> _WORK INSTRUCTION_:
From top to bottom, return the records that follow exactly.

> _DATA SECTION_:
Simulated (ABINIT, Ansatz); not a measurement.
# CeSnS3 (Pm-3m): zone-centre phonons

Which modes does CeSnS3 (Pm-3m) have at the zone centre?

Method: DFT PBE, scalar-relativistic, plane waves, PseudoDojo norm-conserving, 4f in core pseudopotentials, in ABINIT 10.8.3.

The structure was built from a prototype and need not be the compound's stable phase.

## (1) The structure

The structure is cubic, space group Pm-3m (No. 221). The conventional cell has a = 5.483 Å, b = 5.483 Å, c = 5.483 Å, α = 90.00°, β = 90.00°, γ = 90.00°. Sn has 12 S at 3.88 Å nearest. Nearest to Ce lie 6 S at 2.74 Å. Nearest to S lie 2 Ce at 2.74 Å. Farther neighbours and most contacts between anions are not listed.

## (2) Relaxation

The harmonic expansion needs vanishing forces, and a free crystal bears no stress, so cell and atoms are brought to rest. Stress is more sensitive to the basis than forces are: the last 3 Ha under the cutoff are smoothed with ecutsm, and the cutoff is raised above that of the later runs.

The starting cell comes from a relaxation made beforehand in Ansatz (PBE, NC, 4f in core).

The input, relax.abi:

> _WRITTEN RESPONSE_:
Simulated (ABINIT, Ansatz); not a measurement.
# CeSnS3 (Pm-3m): zone-centre phonons

Which modes does CeSnS3 (Pm-3m) have at the zone centre?

Method: DFT PBE, scalar-relativistic, plane waves, PseudoDojo norm-conserving, 4f in core pseudopotentials, in ABINIT 10.8.3.

The structure was built from a prototype and need not be the compound's stable phase.

## (1) The structure

The structure is cubic, space group Pm-3m (No. 221). The conventional cell has a = 5.483 Å, b = 5.483 Å, c = 5.483 Å, α = 90.00°, β = 90.00°, γ = 90.00°. Sn has 12 S at 3.88 Å nearest. Nearest to Ce lie 6 S at 2.74 Å. Nearest to S lie 2 Ce at 2.74 Å. Farther neighbours and most contacts between anions are not listed.

## (2) Relaxation

The harmonic expansion needs vanishing forces, and a free crystal bears no stress, so cell and atoms are brought to rest. Stress is more sensitive to the basis than forces are: the last 3 Ha under the cutoff are smoothed with ecutsm, and the cutoff is raised above that of the later runs.

The starting cell comes from a relaxation made beforehand in Ansatz (PBE, NC, 4f in core).

The input, relax.abi:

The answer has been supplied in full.